[Opening Excerpted data section]

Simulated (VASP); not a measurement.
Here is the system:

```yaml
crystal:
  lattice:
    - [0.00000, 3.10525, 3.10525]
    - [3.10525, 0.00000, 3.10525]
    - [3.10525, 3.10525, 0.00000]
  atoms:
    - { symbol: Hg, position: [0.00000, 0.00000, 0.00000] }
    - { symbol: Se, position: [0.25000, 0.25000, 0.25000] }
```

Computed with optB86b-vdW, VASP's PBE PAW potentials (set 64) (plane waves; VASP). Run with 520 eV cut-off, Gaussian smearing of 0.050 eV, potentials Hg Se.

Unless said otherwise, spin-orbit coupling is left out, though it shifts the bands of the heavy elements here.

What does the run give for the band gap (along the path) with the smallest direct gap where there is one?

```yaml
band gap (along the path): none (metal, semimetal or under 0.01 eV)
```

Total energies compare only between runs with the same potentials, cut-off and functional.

[Closing Excerpted data section]

◆ **Requirement**: Transcribe the material exactly, so that no line is lost or altered.

◆ **Task output**:
Simulated (VASP); not a measurement.
Here is the system:

```yaml
crystal:
  lattice:
    - [0.00000, 3.10525, 3.10525]
    - [3.10525, 0.00000, 3.10525]
    - [3.10525, 3.10525, 0.00000]
  atoms:
    - { symbol: Hg, position: [0.00000, 0.00000, 0.00000] }
    - { symbol: Se, position: [0.25000, 0.25000, 0.25000] }
```

Computed with optB86b-vdW, VASP's PBE PAW potentials (set 64) (plane waves; VASP). Run with 520 eV cut-off, Gaussian smearing of 0.050 eV, potentials Hg Se.

Unless said otherwise, spin-orbit coupling is left out, though it shifts the bands of the heavy elements here.

What does the run give for the band gap (along the path) with the smallest direct gap where there is one?

```yaml
band gap (along the path): none (metal, semimetal or under 0.01 eV)
```

Total energies compare only between runs with the same potentials, cut-off and functional.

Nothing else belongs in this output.